# Work order
Beginning with the first line of the entries below, quote each line until you reach and include the line with "Simulated: angle-resolved photoelectron".

# Exercise data
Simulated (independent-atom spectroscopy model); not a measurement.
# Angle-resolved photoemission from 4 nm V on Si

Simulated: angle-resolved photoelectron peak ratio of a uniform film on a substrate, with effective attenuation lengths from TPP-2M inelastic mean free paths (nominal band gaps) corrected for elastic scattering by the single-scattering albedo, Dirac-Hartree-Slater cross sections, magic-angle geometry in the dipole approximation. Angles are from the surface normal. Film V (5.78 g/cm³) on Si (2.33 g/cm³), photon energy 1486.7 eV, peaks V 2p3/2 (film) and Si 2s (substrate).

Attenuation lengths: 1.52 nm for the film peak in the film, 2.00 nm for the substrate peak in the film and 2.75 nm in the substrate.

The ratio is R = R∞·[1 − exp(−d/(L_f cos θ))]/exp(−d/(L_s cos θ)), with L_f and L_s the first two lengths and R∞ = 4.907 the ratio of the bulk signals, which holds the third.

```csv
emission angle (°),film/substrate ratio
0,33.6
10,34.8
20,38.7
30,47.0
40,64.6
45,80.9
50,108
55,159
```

# Task output
Simulated (independent-atom spectroscopy model); not a measurement.
# Angle-resolved photoemission from 4 nm V on Si

Simulated: angle-resolved photoelectron peak ratio of a uniform film on a substrate, with effective attenuation lengths from TPP-2M inelastic mean free paths (nominal band gaps) corrected for elastic scattering by the single-scattering albedo, Dirac-Hartree-Slater cross sections, magic-angle geometry in the dipole approximation. Angles are from the surface normal. Film V (5.78 g/cm³) on Si (2.33 g/cm³), photon energy 1486.7 eV, peaks V 2p3/2 (film) and Si 2s (substrate).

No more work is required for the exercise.